---*---
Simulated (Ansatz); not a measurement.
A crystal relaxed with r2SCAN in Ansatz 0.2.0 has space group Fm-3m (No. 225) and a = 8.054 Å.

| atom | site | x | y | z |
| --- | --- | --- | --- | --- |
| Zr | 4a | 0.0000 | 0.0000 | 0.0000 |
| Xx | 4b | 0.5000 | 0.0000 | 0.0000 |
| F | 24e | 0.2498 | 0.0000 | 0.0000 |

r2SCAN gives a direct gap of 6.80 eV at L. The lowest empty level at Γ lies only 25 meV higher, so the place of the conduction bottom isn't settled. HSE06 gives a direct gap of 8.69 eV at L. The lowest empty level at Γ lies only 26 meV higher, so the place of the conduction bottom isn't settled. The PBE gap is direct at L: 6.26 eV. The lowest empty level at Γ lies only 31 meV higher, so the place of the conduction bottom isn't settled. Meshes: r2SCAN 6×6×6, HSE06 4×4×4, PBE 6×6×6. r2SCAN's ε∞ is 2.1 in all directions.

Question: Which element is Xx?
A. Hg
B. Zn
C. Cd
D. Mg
---*---

When you come to the line containing "0.2498 | 0.0000 | 0.0000 |", give it and stop; before that, repeat each line of the material exactly from the first one.

**TASK RESULT:**
Simulated (Ansatz); not a measurement.
A crystal relaxed with r2SCAN in Ansatz 0.2.0 has space group Fm-3m (No. 225) and a = 8.054 Å.

| atom | site | x | y | z |
| --- | --- | --- | --- | --- |
| Zr | 4a | 0.0000 | 0.0000 | 0.0000 |
| Xx | 4b | 0.5000 | 0.0000 | 0.0000 |
| F | 24e | 0.2498 | 0.0000 | 0.0000 |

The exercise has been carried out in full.